● Data for analysis
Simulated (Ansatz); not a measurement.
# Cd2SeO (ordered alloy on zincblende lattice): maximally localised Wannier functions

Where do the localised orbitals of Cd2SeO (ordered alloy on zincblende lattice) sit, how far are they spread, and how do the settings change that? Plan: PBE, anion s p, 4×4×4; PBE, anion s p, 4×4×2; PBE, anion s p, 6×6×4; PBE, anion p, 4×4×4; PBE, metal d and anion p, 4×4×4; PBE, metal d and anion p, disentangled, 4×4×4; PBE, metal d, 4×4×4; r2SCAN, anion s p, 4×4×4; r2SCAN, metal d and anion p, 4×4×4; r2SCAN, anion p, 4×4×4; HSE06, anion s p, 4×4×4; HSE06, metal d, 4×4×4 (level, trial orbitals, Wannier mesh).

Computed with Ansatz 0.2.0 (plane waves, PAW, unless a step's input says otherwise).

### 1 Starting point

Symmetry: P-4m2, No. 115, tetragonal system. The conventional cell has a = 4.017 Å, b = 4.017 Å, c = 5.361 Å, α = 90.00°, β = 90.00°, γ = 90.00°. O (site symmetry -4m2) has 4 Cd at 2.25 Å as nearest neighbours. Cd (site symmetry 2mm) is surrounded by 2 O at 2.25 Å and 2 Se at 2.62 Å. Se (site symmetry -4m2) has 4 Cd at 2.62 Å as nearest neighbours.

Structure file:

● Brief
Please make an exact copy of every record, leaving nothing out.

● Exercise solution
Simulated (Ansatz); not a measurement.
# Cd2SeO (ordered alloy on zincblende lattice): maximally localised Wannier functions

Where do the localised orbitals of Cd2SeO (ordered alloy on zincblende lattice) sit, how far are they spread, and how do the settings change that? Plan: PBE, anion s p, 4×4×4; PBE, anion s p, 4×4×2; PBE, anion s p, 6×6×4; PBE, anion p, 4×4×4; PBE, metal d and anion p, 4×4×4; PBE, metal d and anion p, disentangled, 4×4×4; PBE, metal d, 4×4×4; r2SCAN, anion s p, 4×4×4; r2SCAN, metal d and anion p, 4×4×4; r2SCAN, anion p, 4×4×4; HSE06, anion s p, 4×4×4; HSE06, metal d, 4×4×4 (level, trial orbitals, Wannier mesh).

Computed with Ansatz 0.2.0 (plane waves, PAW, unless a step's input says otherwise).

### 1 Starting point

Symmetry: P-4m2, No. 115, tetragonal system. The conventional cell has a = 4.017 Å, b = 4.017 Å, c = 5.361 Å, α = 90.00°, β = 90.00°, γ = 90.00°. O (site symmetry -4m2) has 4 Cd at 2.25 Å as nearest neighbours. Cd (site symmetry 2mm) is surrounded by 2 O at 2.25 Å and 2 Se at 2.62 Å. Se (site symmetry -4m2) has 4 Cd at 2.62 Å as nearest neighbours.

Structure file:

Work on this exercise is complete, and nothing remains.